Data:
== Segment start ==
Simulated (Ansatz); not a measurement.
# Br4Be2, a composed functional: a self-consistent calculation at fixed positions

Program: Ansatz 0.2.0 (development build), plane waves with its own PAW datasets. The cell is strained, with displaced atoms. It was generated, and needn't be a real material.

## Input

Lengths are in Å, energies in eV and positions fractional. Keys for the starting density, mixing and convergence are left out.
== Segment end ==

Action item: Return the listing above verbatim.

Expected answer:
Simulated (Ansatz); not a measurement.
# Br4Be2, a composed functional: a self-consistent calculation at fixed positions

Program: Ansatz 0.2.0 (development build), plane waves with its own PAW datasets. The cell is strained, with displaced atoms. It was generated, and needn't be a real material.

## Input

Lengths are in Å, energies in eV and positions fractional. Keys for the starting density, mixing and convergence are left out.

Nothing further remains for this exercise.